▶ **Entries shown**
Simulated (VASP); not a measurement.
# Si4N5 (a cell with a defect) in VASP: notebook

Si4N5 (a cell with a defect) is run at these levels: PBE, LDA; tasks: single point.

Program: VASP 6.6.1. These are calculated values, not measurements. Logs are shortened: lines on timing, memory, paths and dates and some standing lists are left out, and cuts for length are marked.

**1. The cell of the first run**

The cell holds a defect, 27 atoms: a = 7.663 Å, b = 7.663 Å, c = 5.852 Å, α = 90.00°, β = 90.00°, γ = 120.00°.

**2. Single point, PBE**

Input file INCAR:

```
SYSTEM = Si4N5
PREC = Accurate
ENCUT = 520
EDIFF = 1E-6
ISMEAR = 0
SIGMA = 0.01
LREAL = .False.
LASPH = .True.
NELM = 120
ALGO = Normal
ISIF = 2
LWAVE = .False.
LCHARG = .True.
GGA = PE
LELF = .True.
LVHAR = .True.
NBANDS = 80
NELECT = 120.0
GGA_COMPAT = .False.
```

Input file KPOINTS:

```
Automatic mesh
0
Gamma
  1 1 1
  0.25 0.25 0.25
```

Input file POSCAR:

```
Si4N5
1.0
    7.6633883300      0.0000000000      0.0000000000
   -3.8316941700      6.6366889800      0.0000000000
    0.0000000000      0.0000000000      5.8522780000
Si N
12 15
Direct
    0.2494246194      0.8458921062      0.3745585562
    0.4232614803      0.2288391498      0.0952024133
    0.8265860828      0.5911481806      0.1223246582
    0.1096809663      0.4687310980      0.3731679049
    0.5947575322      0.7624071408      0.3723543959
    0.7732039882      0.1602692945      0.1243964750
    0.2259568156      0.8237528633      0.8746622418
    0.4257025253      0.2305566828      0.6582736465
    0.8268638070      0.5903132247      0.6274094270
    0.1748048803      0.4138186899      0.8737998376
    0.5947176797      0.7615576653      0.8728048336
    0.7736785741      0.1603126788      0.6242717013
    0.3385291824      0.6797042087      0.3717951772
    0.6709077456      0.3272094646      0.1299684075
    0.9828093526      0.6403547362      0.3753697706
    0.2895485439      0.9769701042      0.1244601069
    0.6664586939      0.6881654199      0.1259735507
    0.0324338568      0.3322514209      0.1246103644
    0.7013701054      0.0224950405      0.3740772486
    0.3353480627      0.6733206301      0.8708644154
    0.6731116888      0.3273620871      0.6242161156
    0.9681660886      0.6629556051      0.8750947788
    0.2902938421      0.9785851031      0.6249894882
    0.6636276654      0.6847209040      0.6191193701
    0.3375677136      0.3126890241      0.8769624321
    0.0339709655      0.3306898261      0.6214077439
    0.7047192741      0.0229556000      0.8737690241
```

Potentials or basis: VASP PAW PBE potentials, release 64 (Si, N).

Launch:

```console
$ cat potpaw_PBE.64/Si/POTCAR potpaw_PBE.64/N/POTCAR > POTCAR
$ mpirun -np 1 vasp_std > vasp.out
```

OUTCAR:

▶ **Required action**
Both the first line of the records above and the line containing "the first run**" are to be transcribed exactly, together with every line between them, and nothing else.

▶ **Exercise result**
Simulated (VASP); not a measurement.
# Si4N5 (a cell with a defect) in VASP: notebook

Si4N5 (a cell with a defect) is run at these levels: PBE, LDA; tasks: single point.

Program: VASP 6.6.1. These are calculated values, not measurements. Logs are shortened: lines on timing, memory, paths and dates and some standing lists are left out, and cuts for length are marked.

**1. The cell of the first run**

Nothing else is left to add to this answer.